Assigned task: The lines from the start of the records through the one containing "Electronic density of" are to be transcribed exactly, and nothing else.

START Data extracts

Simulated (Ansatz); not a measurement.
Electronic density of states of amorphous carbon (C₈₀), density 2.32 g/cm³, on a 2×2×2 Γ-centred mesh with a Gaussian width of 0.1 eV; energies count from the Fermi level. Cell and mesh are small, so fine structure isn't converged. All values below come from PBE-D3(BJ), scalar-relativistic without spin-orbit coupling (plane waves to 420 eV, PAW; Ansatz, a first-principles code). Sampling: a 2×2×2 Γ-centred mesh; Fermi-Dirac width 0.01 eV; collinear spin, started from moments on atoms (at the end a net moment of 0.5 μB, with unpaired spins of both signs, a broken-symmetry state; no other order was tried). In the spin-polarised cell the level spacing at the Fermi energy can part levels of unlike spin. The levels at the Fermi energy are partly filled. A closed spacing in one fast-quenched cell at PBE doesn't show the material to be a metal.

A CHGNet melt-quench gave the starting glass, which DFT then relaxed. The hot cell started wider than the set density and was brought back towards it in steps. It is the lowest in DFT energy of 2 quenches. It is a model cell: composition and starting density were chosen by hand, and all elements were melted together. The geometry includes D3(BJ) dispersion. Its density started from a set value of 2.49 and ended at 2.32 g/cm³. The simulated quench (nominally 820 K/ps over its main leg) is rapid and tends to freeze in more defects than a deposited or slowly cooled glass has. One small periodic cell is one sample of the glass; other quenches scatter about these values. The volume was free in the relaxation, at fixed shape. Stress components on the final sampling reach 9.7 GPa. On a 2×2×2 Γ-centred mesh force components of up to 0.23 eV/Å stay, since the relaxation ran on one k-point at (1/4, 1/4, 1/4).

END Data extracts

Answer space:
Simulated (Ansatz); not a measurement.
Electronic density of states of amorphous carbon (C₈₀), density 2.32 g/cm³, on a 2×2×2 Γ-centred mesh with a Gaussian width of 0.1 eV; energies count from the Fermi level. Cell and mesh are small, so fine structure isn't converged. All values below come from PBE-D3(BJ), scalar-relativistic without spin-orbit coupling (plane waves to 420 eV, PAW; Ansatz, a first-principles code). Sampling: a 2×2×2 Γ-centred mesh; Fermi-Dirac width 0.01 eV; collinear spin, started from moments on atoms (at the end a net moment of 0.5 μB, with unpaired spins of both signs, a broken-symmetry state; no other order was tried). In the spin-polarised cell the level spacing at the Fermi energy can part levels of unlike spin. The levels at the Fermi energy are partly filled. A closed spacing in one fast-quenched cell at PBE doesn't show the material to be a metal.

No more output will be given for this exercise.